* _Extracted data_
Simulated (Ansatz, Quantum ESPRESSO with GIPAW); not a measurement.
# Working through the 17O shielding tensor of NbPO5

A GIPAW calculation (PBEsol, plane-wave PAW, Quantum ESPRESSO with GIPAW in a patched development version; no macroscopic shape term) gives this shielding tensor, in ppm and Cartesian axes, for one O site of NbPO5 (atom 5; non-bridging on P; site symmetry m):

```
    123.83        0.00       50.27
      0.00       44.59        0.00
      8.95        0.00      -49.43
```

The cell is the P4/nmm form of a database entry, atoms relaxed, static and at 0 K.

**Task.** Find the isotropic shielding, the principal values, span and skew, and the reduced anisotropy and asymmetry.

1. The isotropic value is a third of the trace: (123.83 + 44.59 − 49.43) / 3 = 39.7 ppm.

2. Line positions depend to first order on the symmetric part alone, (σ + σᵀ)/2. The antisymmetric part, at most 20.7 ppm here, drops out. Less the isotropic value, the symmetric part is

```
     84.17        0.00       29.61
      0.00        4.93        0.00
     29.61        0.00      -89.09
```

* _Exercise_
Repeat exactly, please, each line from the beginning of the data through the line with "1. The isotropic" in it, and only those lines.

* _Worked solution_
Simulated (Ansatz, Quantum ESPRESSO with GIPAW); not a measurement.
# Working through the 17O shielding tensor of NbPO5

A GIPAW calculation (PBEsol, plane-wave PAW, Quantum ESPRESSO with GIPAW in a patched development version; no macroscopic shape term) gives this shielding tensor, in ppm and Cartesian axes, for one O site of NbPO5 (atom 5; non-bridging on P; site symmetry m):

```
    123.83        0.00       50.27
      0.00       44.59        0.00
      8.95        0.00      -49.43
```

The cell is the P4/nmm form of a database entry, atoms relaxed, static and at 0 K.

**Task.** Find the isotropic shielding, the principal values, span and skew, and the reduced anisotropy and asymmetry.

1. The isotropic value is a third of the trace: (123.83 + 44.59 − 49.43) / 3 = 39.7 ppm.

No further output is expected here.